> **DATASET RECORDS**:
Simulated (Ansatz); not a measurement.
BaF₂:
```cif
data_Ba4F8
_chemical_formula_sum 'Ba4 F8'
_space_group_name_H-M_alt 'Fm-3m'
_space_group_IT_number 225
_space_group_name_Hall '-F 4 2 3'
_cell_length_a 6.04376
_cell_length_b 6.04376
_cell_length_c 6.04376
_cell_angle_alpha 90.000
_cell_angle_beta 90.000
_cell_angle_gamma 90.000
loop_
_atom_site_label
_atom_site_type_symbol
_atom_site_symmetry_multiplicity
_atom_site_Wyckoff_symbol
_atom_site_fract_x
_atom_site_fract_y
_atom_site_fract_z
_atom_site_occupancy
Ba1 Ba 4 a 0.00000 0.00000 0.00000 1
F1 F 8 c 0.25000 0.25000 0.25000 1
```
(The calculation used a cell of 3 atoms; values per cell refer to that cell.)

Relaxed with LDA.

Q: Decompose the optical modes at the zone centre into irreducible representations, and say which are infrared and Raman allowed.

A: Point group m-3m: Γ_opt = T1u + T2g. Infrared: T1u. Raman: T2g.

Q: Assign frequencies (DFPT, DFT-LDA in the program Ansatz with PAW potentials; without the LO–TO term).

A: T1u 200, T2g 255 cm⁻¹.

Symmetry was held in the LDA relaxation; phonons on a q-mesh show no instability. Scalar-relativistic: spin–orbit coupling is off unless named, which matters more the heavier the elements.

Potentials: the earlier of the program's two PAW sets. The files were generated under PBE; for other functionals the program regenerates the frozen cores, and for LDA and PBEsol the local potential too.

> **REQUIRED ACTION**: Retype exactly the lines from the start of the entries through the one with "Symmetry was held"; include both ends.

> **TASK RESPONSE**:
Simulated (Ansatz); not a measurement.
BaF₂:
```cif
data_Ba4F8
_chemical_formula_sum 'Ba4 F8'
_space_group_name_H-M_alt 'Fm-3m'
_space_group_IT_number 225
_space_group_name_Hall '-F 4 2 3'
_cell_length_a 6.04376
_cell_length_b 6.04376
_cell_length_c 6.04376
_cell_angle_alpha 90.000
_cell_angle_beta 90.000
_cell_angle_gamma 90.000
loop_
_atom_site_label
_atom_site_type_symbol
_atom_site_symmetry_multiplicity
_atom_site_Wyckoff_symbol
_atom_site_fract_x
_atom_site_fract_y
_atom_site_fract_z
_atom_site_occupancy
Ba1 Ba 4 a 0.00000 0.00000 0.00000 1
F1 F 8 c 0.25000 0.25000 0.25000 1
```
(The calculation used a cell of 3 atoms; values per cell refer to that cell.)

Relaxed with LDA.

Q: Decompose the optical modes at the zone centre into irreducible representations, and say which are infrared and Raman allowed.

A: Point group m-3m: Γ_opt = T1u + T2g. Infrared: T1u. Raman: T2g.

Q: Assign frequencies (DFPT, DFT-LDA in the program Ansatz with PAW potentials; without the LO–TO term).

A: T1u 200, T2g 255 cm⁻¹.

Symmetry was held in the LDA relaxation; phonons on a q-mesh show no instability. Scalar-relativistic: spin–orbit coupling is off unless named, which matters more the heavier the elements.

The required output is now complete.